►

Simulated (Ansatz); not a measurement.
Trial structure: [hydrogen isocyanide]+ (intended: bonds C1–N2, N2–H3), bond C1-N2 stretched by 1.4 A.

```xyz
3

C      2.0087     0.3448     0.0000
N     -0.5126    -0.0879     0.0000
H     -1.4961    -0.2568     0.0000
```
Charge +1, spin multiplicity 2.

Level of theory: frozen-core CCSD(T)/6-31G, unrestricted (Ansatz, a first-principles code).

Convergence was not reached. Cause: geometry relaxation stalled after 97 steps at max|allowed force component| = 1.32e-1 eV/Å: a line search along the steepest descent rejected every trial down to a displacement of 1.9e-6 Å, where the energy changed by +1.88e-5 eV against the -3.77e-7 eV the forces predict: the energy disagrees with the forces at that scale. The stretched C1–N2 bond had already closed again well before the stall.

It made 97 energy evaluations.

◄

Assignment: Please output exactly the lines between the one holding "Trial structure: [hydrogen" and the one holding "Convergence was not" in the records above, inclusive, and nothing more.

Answer area:
Trial structure: [hydrogen isocyanide]+ (intended: bonds C1–N2, N2–H3), bond C1-N2 stretched by 1.4 A.

```xyz
3

C      2.0087     0.3448     0.0000
N     -0.5126    -0.0879     0.0000
H     -1.4961    -0.2568     0.0000
```
Charge +1, spin multiplicity 2.

Level of theory: frozen-core CCSD(T)/6-31G, unrestricted (Ansatz, a first-principles code).

Convergence was not reached. Cause: geometry relaxation stalled after 97 steps at max|allowed force component| = 1.32e-1 eV/Å: a line search along the steepest descent rejected every trial down to a displacement of 1.9e-6 Å, where the energy changed by +1.88e-5 eV against the -3.77e-7 eV the forces predict: the energy disagrees with the forces at that scale. The stretched C1–N2 bond had already closed again well before the stall.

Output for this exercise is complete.